Work task ::
Begin with the first line of the entries below and reproduce each line exactly, ending with the line that holds "What does magnetism gain here?".

============

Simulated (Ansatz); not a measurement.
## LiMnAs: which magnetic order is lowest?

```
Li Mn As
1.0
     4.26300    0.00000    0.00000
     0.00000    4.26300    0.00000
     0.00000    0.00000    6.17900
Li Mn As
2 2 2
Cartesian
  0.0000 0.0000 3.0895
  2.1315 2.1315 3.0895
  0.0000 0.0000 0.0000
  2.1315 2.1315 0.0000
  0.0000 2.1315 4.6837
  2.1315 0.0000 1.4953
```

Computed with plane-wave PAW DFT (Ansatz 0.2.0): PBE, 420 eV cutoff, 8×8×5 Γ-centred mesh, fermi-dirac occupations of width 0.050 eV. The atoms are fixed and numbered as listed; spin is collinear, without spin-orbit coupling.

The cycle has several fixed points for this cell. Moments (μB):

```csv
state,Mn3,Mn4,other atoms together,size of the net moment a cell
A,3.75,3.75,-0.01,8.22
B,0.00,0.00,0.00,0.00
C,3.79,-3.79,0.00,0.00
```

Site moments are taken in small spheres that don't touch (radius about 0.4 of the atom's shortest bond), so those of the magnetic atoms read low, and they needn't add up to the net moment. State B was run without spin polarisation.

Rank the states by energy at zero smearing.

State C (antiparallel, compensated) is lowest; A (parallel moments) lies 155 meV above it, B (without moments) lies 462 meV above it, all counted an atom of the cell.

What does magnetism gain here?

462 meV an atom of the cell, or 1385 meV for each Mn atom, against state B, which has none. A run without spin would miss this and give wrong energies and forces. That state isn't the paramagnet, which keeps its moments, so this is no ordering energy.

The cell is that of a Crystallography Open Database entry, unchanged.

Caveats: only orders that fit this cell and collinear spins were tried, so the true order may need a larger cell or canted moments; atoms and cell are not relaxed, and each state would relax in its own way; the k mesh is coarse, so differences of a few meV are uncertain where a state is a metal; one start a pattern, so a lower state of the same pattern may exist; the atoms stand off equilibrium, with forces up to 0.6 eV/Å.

============

Task result ::
Simulated (Ansatz); not a measurement.
## LiMnAs: which magnetic order is lowest?

```
Li Mn As
1.0
     4.26300    0.00000    0.00000
     0.00000    4.26300    0.00000
     0.00000    0.00000    6.17900
Li Mn As
2 2 2
Cartesian
  0.0000 0.0000 3.0895
  2.1315 2.1315 3.0895
  0.0000 0.0000 0.0000
  2.1315 2.1315 0.0000
  0.0000 2.1315 4.6837
  2.1315 0.0000 1.4953
```

Computed with plane-wave PAW DFT (Ansatz 0.2.0): PBE, 420 eV cutoff, 8×8×5 Γ-centred mesh, fermi-dirac occupations of width 0.050 eV. The atoms are fixed and numbered as listed; spin is collinear, without spin-orbit coupling.

The cycle has several fixed points for this cell. Moments (μB):

```csv
state,Mn3,Mn4,other atoms together,size of the net moment a cell
A,3.75,3.75,-0.01,8.22
B,0.00,0.00,0.00,0.00
C,3.79,-3.79,0.00,0.00
```

Site moments are taken in small spheres that don't touch (radius about 0.4 of the atom's shortest bond), so those of the magnetic atoms read low, and they needn't add up to the net moment. State B was run without spin polarisation.

Rank the states by energy at zero smearing.

State C (antiparallel, compensated) is lowest; A (parallel moments) lies 155 meV above it, B (without moments) lies 462 meV above it, all counted an atom of the cell.

What does magnetism gain here?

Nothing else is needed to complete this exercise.